Action item:
Write out again the entries from the first line to the line that includes "Ansatz 0.2.0 |", keeping both of those lines.

------ Data excerpts

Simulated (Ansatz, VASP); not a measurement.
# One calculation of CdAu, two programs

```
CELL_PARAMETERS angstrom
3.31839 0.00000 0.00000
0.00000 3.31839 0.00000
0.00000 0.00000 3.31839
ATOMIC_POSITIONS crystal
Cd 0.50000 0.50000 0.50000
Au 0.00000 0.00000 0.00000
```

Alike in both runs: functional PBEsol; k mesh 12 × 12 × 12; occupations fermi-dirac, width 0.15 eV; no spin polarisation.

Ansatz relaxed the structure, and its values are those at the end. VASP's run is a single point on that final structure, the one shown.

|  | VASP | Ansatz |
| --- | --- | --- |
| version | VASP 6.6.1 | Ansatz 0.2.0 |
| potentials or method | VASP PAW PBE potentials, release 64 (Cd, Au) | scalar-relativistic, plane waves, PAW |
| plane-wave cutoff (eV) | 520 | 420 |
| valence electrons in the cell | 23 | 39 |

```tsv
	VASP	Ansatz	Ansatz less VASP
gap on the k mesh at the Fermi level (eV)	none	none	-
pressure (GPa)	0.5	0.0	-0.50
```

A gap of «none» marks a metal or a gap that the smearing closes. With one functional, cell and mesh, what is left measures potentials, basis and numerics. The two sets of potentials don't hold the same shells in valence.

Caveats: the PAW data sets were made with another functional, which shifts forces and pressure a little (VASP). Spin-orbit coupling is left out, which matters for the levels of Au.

------------

Problem solution:
Simulated (Ansatz, VASP); not a measurement.
# One calculation of CdAu, two programs

```
CELL_PARAMETERS angstrom
3.31839 0.00000 0.00000
0.00000 3.31839 0.00000
0.00000 0.00000 3.31839
ATOMIC_POSITIONS crystal
Cd 0.50000 0.50000 0.50000
Au 0.00000 0.00000 0.00000
```

Alike in both runs: functional PBEsol; k mesh 12 × 12 × 12; occupations fermi-dirac, width 0.15 eV; no spin polarisation.

Ansatz relaxed the structure, and its values are those at the end. VASP's run is a single point on that final structure, the one shown.

|  | VASP | Ansatz |
| --- | --- | --- |
| version | VASP 6.6.1 | Ansatz 0.2.0 |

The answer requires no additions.